> WORK REQUEST
An exact reproduction of all entries is required.

> DATA TO EXAMINE
◇ ◇ ◇ ◇

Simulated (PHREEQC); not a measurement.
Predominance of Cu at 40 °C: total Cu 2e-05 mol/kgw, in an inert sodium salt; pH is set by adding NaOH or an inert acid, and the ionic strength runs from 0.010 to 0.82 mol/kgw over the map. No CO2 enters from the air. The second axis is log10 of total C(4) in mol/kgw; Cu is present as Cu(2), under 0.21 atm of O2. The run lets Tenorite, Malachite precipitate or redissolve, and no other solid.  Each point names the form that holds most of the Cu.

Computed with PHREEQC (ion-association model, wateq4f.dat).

◇ ◇ ◇ ◇

> EXERCISE OUTPUT
Simulated (PHREEQC); not a measurement.
Predominance of Cu at 40 °C: total Cu 2e-05 mol/kgw, in an inert sodium salt; pH is set by adding NaOH or an inert acid, and the ionic strength runs from 0.010 to 0.82 mol/kgw over the map. No CO2 enters from the air. The second axis is log10 of total C(4) in mol/kgw; Cu is present as Cu(2), under 0.21 atm of O2. The run lets Tenorite, Malachite precipitate or redissolve, and no other solid.  Each point names the form that holds most of the Cu.

Computed with PHREEQC (ion-association model, wateq4f.dat).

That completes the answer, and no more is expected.